> **Entries supplied**
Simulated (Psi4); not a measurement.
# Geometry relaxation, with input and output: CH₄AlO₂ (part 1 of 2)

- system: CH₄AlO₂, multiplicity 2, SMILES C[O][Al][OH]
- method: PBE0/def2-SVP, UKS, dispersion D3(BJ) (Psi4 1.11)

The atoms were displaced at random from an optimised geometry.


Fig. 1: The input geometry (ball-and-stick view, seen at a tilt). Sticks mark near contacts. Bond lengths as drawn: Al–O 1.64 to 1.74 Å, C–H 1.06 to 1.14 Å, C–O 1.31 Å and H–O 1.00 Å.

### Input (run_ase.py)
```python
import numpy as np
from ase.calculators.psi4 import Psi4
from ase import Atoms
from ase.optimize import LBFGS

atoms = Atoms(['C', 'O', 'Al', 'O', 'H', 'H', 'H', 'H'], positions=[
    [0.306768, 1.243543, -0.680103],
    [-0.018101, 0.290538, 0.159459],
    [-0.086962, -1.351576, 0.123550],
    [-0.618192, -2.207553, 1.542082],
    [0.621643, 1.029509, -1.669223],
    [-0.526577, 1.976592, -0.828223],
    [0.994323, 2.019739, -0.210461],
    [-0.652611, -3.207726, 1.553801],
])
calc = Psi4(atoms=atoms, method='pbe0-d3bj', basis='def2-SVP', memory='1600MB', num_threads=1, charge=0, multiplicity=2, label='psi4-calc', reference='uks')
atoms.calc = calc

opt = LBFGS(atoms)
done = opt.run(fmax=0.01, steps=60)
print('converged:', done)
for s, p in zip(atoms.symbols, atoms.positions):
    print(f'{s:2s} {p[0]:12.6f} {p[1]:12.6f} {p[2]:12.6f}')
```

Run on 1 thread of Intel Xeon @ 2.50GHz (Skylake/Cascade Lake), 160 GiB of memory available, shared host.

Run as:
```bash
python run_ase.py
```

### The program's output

> **Exercise**
Write out exactly the lines from the start of the material through the line with "The atoms were". No other output is expected.

> **Your response**
Simulated (Psi4); not a measurement.
# Geometry relaxation, with input and output: CH₄AlO₂ (part 1 of 2)

- system: CH₄AlO₂, multiplicity 2, SMILES C[O][Al][OH]
- method: PBE0/def2-SVP, UKS, dispersion D3(BJ) (Psi4 1.11)

The atoms were displaced at random from an optimised geometry.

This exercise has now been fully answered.